=== Supplied data ===
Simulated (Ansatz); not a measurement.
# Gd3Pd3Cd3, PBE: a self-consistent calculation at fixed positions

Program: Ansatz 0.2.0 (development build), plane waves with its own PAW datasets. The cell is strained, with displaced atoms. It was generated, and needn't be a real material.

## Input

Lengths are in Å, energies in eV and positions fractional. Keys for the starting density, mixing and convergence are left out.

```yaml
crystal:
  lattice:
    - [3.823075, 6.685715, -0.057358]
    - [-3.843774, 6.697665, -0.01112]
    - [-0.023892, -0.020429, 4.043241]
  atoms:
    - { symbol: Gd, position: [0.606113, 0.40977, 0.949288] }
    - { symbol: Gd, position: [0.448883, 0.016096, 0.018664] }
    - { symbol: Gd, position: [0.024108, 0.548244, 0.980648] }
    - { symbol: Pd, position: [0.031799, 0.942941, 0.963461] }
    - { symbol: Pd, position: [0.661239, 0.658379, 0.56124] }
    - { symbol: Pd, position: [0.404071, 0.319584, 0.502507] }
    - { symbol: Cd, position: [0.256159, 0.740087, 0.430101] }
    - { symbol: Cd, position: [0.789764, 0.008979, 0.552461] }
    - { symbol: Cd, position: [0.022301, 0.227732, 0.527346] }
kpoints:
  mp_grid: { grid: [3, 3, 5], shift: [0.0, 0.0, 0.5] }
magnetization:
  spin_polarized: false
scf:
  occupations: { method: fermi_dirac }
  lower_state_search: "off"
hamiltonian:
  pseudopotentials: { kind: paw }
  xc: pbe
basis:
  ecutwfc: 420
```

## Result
===

**Work instruction**
All of the data above should be transcribed exactly.

**Written solution**
Simulated (Ansatz); not a measurement.
# Gd3Pd3Cd3, PBE: a self-consistent calculation at fixed positions

Program: Ansatz 0.2.0 (development build), plane waves with its own PAW datasets. The cell is strained, with displaced atoms. It was generated, and needn't be a real material.

## Input

Lengths are in Å, energies in eV and positions fractional. Keys for the starting density, mixing and convergence are left out.

```yaml
crystal:
  lattice:
    - [3.823075, 6.685715, -0.057358]
    - [-3.843774, 6.697665, -0.01112]
    - [-0.023892, -0.020429, 4.043241]
  atoms:
    - { symbol: Gd, position: [0.606113, 0.40977, 0.949288] }
    - { symbol: Gd, position: [0.448883, 0.016096, 0.018664] }
    - { symbol: Gd, position: [0.024108, 0.548244, 0.980648] }
    - { symbol: Pd, position: [0.031799, 0.942941, 0.963461] }
    - { symbol: Pd, position: [0.661239, 0.658379, 0.56124] }
    - { symbol: Pd, position: [0.404071, 0.319584, 0.502507] }
    - { symbol: Cd, position: [0.256159, 0.740087, 0.430101] }
    - { symbol: Cd, position: [0.789764, 0.008979, 0.552461] }
    - { symbol: Cd, position: [0.022301, 0.227732, 0.527346] }
kpoints:
  mp_grid: { grid: [3, 3, 5], shift: [0.0, 0.0, 0.5] }
magnetization:
  spin_polarized: false
scf:
  occupations: { method: fermi_dirac }
  lower_state_search: "off"
hamiltonian:
  pseudopotentials: { kind: paw }
  xc: pbe
basis:
  ecutwfc: 420
```

## Result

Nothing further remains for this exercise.